— Supplied information —
Start of Block

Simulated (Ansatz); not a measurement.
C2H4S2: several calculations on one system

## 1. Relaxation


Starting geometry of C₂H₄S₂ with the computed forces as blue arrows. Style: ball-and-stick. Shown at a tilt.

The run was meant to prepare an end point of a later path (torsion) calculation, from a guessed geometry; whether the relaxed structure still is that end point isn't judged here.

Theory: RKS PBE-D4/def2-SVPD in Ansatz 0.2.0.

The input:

End of Block

— Exercise —
The reply should consist of the full listing, copied exactly.

— Problem solution —
Simulated (Ansatz); not a measurement.
C2H4S2: several calculations on one system

## 1. Relaxation


Starting geometry of C₂H₄S₂ with the computed forces as blue arrows. Style: ball-and-stick. Shown at a tilt.

The run was meant to prepare an end point of a later path (torsion) calculation, from a guessed geometry; whether the relaxed structure still is that end point isn't judged here.

Theory: RKS PBE-D4/def2-SVPD in Ansatz 0.2.0.

The input:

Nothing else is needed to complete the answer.